**RECORDS PROVIDED**
★ ★ ★

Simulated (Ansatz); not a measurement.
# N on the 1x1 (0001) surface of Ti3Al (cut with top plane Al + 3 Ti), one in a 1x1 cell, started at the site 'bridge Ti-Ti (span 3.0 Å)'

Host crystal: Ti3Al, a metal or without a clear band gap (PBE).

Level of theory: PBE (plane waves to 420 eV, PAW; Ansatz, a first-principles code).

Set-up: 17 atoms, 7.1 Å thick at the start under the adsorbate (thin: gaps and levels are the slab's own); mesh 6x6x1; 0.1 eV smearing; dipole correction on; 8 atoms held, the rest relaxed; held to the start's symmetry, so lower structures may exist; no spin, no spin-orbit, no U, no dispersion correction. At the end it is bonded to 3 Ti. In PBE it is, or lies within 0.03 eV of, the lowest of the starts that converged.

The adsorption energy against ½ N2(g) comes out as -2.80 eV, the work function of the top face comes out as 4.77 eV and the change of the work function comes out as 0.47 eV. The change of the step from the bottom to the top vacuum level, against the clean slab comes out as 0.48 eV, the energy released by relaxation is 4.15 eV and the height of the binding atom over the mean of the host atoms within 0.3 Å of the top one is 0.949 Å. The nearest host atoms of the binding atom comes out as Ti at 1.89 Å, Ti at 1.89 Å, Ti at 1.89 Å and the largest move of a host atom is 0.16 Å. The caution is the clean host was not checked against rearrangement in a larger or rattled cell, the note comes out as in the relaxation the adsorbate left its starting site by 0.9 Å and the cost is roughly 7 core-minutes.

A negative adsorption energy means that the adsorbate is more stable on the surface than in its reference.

★ ★ ★

**WORK INSTRUCTION**
Here the output must be the lines above from the line with "Host crystal: Ti3Al, a" to the line with "Set-up: 17 atoms, 7.1", both included, duplicated word for word and nothing else.

**ANSWER BOX**
Host crystal: Ti3Al, a metal or without a clear band gap (PBE).

Level of theory: PBE (plane waves to 420 eV, PAW; Ansatz, a first-principles code).

Set-up: 17 atoms, 7.1 Å thick at the start under the adsorbate (thin: gaps and levels are the slab's own); mesh 6x6x1; 0.1 eV smearing; dipole correction on; 8 atoms held, the rest relaxed; held to the start's symmetry, so lower structures may exist; no spin, no spin-orbit, no U, no dispersion correction. At the end it is bonded to 3 Ti. In PBE it is, or lies within 0.03 eV of, the lowest of the starts that converged.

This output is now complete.